### Source material
************

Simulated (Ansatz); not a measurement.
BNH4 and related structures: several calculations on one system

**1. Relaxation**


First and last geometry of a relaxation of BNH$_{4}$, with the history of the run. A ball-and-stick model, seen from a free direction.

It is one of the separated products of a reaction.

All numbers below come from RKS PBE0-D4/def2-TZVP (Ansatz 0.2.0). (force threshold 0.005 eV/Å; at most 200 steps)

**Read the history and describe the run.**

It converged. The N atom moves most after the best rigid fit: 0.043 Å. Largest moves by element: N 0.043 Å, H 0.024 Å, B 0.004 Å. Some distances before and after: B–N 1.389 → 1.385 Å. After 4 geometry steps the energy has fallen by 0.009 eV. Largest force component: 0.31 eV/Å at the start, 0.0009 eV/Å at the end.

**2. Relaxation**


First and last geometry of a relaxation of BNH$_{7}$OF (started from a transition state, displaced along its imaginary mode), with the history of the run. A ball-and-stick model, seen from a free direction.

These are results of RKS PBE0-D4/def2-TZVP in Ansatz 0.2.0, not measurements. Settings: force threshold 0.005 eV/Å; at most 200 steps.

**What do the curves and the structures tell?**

************

### Work item
For this exercise, retype each entry from above exactly as it stands.

### Written response
Simulated (Ansatz); not a measurement.
BNH4 and related structures: several calculations on one system

**1. Relaxation**


First and last geometry of a relaxation of BNH$_{4}$, with the history of the run. A ball-and-stick model, seen from a free direction.

It is one of the separated products of a reaction.

All numbers below come from RKS PBE0-D4/def2-TZVP (Ansatz 0.2.0). (force threshold 0.005 eV/Å; at most 200 steps)

**Read the history and describe the run.**

It converged. The N atom moves most after the best rigid fit: 0.043 Å. Largest moves by element: N 0.043 Å, H 0.024 Å, B 0.004 Å. Some distances before and after: B–N 1.389 → 1.385 Å. After 4 geometry steps the energy has fallen by 0.009 eV. Largest force component: 0.31 eV/Å at the start, 0.0009 eV/Å at the end.

**2. Relaxation**


First and last geometry of a relaxation of BNH$_{7}$OF (started from a transition state, displaced along its imaginary mode), with the history of the run. A ball-and-stick model, seen from a free direction.

These are results of RKS PBE0-D4/def2-TZVP in Ansatz 0.2.0, not measurements. Settings: force threshold 0.005 eV/Å; at most 200 steps.

**What do the curves and the structures tell?**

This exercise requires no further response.